Information shown:
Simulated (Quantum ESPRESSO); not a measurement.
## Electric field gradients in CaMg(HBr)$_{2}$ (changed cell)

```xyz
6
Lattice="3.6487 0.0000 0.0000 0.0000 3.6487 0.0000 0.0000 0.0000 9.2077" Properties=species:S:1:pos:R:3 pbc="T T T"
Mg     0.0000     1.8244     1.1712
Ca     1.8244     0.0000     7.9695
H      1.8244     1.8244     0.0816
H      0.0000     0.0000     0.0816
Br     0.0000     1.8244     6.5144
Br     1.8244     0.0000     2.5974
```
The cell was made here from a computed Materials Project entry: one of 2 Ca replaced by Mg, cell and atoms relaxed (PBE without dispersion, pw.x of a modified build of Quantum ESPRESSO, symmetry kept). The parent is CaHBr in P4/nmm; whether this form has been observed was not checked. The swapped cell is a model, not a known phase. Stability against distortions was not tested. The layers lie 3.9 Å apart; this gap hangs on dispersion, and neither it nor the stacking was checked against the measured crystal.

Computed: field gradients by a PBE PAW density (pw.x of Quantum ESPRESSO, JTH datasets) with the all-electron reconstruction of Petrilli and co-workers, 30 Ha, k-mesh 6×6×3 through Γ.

Work instruction: Would you please print every record exactly as written?

Result:
Simulated (Quantum ESPRESSO); not a measurement.
## Electric field gradients in CaMg(HBr)$_{2}$ (changed cell)

```xyz
6
Lattice="3.6487 0.0000 0.0000 0.0000 3.6487 0.0000 0.0000 0.0000 9.2077" Properties=species:S:1:pos:R:3 pbc="T T T"
Mg     0.0000     1.8244     1.1712
Ca     1.8244     0.0000     7.9695
H      1.8244     1.8244     0.0816
H      0.0000     0.0000     0.0816
Br     0.0000     1.8244     6.5144
Br     1.8244     0.0000     2.5974
```
The cell was made here from a computed Materials Project entry: one of 2 Ca replaced by Mg, cell and atoms relaxed (PBE without dispersion, pw.x of a modified build of Quantum ESPRESSO, symmetry kept). The parent is CaHBr in P4/nmm; whether this form has been observed was not checked. The swapped cell is a model, not a known phase. Stability against distortions was not tested. The layers lie 3.9 Å apart; this gap hangs on dispersion, and neither it nor the stacking was checked against the measured crystal.

Computed: field gradients by a PBE PAW density (pw.x of Quantum ESPRESSO, JTH datasets) with the all-electron reconstruction of Petrilli and co-workers, 30 Ha, k-mesh 6×6×3 through Γ.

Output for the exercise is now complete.